■ Action item:
When you reach the line in the listing below that contains "520 | 500 |", begin returning lines exactly as written, and stop after the line that contains "VASP's potentials were". Return no other lines.

○ ○ ○

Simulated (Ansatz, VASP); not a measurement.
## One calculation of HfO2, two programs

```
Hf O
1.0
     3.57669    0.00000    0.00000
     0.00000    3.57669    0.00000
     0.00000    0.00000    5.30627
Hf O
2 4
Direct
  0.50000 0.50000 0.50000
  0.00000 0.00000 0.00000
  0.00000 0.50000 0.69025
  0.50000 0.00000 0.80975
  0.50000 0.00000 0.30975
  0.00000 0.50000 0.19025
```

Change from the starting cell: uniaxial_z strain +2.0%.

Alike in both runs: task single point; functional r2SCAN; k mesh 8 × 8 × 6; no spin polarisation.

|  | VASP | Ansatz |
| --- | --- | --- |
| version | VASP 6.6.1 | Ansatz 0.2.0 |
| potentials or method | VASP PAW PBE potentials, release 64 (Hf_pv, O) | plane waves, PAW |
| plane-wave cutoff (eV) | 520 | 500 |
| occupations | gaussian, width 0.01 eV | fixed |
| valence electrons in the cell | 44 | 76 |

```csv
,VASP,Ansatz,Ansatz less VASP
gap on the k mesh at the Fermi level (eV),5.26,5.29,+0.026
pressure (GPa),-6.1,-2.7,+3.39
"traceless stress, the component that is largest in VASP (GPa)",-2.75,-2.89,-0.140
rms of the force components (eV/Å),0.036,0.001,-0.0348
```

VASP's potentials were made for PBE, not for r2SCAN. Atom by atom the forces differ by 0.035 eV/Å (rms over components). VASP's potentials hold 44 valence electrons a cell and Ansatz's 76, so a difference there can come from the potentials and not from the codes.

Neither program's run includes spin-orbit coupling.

○ ○ ○

■ Result:
| plane-wave cutoff (eV) | 520 | 500 |
| occupations | gaussian, width 0.01 eV | fixed |
| valence electrons in the cell | 44 | 76 |

```csv
,VASP,Ansatz,Ansatz less VASP
gap on the k mesh at the Fermi level (eV),5.26,5.29,+0.026
pressure (GPa),-6.1,-2.7,+3.39
"traceless stress, the component that is largest in VASP (GPa)",-2.75,-2.89,-0.140
rms of the force components (eV/Å),0.036,0.001,-0.0348
```

VASP's potentials were made for PBE, not for r2SCAN. Atom by atom the forces differ by 0.035 eV/Å (rms over components). VASP's potentials hold 44 valence electrons a cell and Ansatz's 76, so a difference there can come from the potentials and not from the codes.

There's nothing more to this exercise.